• Action item
Repeat every line below exactly, word for word.

• Supplied material
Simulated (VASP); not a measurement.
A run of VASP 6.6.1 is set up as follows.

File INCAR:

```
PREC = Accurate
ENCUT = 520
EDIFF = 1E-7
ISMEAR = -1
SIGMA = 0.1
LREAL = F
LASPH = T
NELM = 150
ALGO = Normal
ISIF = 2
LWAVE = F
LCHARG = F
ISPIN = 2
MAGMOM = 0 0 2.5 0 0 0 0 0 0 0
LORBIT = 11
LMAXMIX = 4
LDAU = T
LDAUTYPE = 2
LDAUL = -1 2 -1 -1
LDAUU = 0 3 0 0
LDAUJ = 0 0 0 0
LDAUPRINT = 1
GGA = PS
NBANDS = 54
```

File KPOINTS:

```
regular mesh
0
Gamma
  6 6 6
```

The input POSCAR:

• Task response
Simulated (VASP); not a measurement.
A run of VASP 6.6.1 is set up as follows.

File INCAR:

```
PREC = Accurate
ENCUT = 520
EDIFF = 1E-7
ISMEAR = -1
SIGMA = 0.1
LREAL = F
LASPH = T
NELM = 150
ALGO = Normal
ISIF = 2
LWAVE = F
LCHARG = F
ISPIN = 2
MAGMOM = 0 0 2.5 0 0 0 0 0 0 0
LORBIT = 11
LMAXMIX = 4
LDAU = T
LDAUTYPE = 2
LDAUL = -1 2 -1 -1
LDAUU = 0 3 0 0
LDAUJ = 0 0 0 0
LDAUPRINT = 1
GGA = PS
NBANDS = 54
```

File KPOINTS:

```
regular mesh
0
Gamma
  6 6 6
```

The input POSCAR:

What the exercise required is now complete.